· · · ·
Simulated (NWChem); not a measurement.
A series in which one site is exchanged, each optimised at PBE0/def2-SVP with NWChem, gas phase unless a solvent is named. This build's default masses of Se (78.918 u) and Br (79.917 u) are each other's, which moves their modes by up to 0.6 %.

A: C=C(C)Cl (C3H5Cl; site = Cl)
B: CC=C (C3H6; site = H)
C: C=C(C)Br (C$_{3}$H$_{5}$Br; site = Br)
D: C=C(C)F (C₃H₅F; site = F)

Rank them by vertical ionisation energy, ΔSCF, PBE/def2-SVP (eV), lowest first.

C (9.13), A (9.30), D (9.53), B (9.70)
· · · ·

## Work instruction
Please retype the top of the data exactly, down to and including the line that holds "Rank them by", and nothing further.

## Reply
Simulated (NWChem); not a measurement.
A series in which one site is exchanged, each optimised at PBE0/def2-SVP with NWChem, gas phase unless a solvent is named. This build's default masses of Se (78.918 u) and Br (79.917 u) are each other's, which moves their modes by up to 0.6 %.

A: C=C(C)Cl (C3H5Cl; site = Cl)
B: CC=C (C3H6; site = H)
C: C=C(C)Br (C$_{3}$H$_{5}$Br; site = Br)
D: C=C(C)F (C₃H₅F; site = F)

Rank them by vertical ionisation energy, ΔSCF, PBE/def2-SVP (eV), lowest first.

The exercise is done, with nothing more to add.